RECORD EXTRACTS
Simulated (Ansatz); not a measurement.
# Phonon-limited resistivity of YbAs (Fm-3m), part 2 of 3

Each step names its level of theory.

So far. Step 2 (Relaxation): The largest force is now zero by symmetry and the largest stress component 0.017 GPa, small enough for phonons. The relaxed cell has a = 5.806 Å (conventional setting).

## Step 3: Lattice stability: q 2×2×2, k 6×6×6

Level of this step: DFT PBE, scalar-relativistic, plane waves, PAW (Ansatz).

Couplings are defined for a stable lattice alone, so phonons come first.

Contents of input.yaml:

ASSIGNMENT
Your task is to transcribe the material, which must come out exactly as written.

RESULT
Simulated (Ansatz); not a measurement.
# Phonon-limited resistivity of YbAs (Fm-3m), part 2 of 3

Each step names its level of theory.

So far. Step 2 (Relaxation): The largest force is now zero by symmetry and the largest stress component 0.017 GPa, small enough for phonons. The relaxed cell has a = 5.806 Å (conventional setting).

## Step 3: Lattice stability: q 2×2×2, k 6×6×6

Level of this step: DFT PBE, scalar-relativistic, plane waves, PAW (Ansatz).

Couplings are defined for a stable lattice alone, so phonons come first.

Contents of input.yaml:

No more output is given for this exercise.